*** Opening of RAW DATA ***

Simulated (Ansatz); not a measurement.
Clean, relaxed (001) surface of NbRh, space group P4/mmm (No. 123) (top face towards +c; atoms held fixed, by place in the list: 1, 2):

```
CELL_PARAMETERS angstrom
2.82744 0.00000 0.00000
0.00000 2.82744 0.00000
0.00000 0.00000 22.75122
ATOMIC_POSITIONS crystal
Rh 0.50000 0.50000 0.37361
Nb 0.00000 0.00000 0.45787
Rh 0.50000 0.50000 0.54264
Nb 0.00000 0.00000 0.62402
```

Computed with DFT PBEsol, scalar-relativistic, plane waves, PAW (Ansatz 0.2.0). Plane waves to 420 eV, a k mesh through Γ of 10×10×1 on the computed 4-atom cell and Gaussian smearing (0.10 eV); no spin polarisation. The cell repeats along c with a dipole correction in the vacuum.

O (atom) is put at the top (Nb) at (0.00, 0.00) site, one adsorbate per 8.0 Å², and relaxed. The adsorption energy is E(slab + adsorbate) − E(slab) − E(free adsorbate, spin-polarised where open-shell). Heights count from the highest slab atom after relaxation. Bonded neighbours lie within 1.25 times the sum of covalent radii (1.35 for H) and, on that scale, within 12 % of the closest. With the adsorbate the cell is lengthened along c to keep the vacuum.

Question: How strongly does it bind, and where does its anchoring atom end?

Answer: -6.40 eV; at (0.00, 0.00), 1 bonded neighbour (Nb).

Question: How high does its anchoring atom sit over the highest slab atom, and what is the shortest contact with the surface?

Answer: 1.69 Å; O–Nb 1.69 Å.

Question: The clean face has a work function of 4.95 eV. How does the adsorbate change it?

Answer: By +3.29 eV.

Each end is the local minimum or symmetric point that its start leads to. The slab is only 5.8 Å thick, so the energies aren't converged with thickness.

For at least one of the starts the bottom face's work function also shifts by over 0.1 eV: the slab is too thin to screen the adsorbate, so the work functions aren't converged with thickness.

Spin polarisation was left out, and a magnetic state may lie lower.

*** Close of RAW DATA ***

WORK TASK => What do the lines above say from the one containing "Answer: -6.40 eV;" down to the one containing "Each end is"? Return them exactly, both end lines included, and only them.

PROBLEM SOLUTION =>
Answer: -6.40 eV; at (0.00, 0.00), 1 bonded neighbour (Nb).

Question: How high does its anchoring atom sit over the highest slab atom, and what is the shortest contact with the surface?

Answer: 1.69 Å; O–Nb 1.69 Å.

Question: The clean face has a work function of 4.95 eV. How does the adsorbate change it?

Answer: By +3.29 eV.

Each end is the local minimum or symmetric point that its start leads to. The slab is only 5.8 Å thick, so the energies aren't converged with thickness.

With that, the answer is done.